*Study material*:
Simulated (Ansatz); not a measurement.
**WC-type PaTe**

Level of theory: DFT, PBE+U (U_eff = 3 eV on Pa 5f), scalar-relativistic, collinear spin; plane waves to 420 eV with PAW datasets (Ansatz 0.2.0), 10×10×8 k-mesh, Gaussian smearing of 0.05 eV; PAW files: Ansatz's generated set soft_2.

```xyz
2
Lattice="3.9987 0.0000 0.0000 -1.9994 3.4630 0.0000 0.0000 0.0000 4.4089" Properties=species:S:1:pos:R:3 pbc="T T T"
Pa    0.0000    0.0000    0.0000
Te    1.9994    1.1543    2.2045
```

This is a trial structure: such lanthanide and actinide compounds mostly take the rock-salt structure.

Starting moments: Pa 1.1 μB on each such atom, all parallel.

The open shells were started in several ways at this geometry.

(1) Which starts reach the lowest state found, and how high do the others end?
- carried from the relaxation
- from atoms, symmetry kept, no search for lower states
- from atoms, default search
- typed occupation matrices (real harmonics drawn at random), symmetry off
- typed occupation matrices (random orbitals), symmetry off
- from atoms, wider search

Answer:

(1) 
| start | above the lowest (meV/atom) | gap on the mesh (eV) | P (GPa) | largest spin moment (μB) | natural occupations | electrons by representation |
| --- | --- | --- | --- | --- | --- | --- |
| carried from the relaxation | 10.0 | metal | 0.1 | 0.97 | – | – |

*Work item*:
Output all of the data again, exactly.

*Problem solution*:
Simulated (Ansatz); not a measurement.
**WC-type PaTe**

Level of theory: DFT, PBE+U (U_eff = 3 eV on Pa 5f), scalar-relativistic, collinear spin; plane waves to 420 eV with PAW datasets (Ansatz 0.2.0), 10×10×8 k-mesh, Gaussian smearing of 0.05 eV; PAW files: Ansatz's generated set soft_2.

```xyz
2
Lattice="3.9987 0.0000 0.0000 -1.9994 3.4630 0.0000 0.0000 0.0000 4.4089" Properties=species:S:1:pos:R:3 pbc="T T T"
Pa    0.0000    0.0000    0.0000
Te    1.9994    1.1543    2.2045
```

This is a trial structure: such lanthanide and actinide compounds mostly take the rock-salt structure.

Starting moments: Pa 1.1 μB on each such atom, all parallel.

The open shells were started in several ways at this geometry.

(1) Which starts reach the lowest state found, and how high do the others end?
- carried from the relaxation
- from atoms, symmetry kept, no search for lower states
- from atoms, default search
- typed occupation matrices (real harmonics drawn at random), symmetry off
- typed occupation matrices (random orbitals), symmetry off
- from atoms, wider search

Answer:

(1) 
| start | above the lowest (meV/atom) | gap on the mesh (eV) | P (GPa) | largest spin moment (μB) | natural occupations | electrons by representation |
| --- | --- | --- | --- | --- | --- | --- |
| carried from the relaxation | 10.0 | metal | 0.1 | 0.97 | – | – |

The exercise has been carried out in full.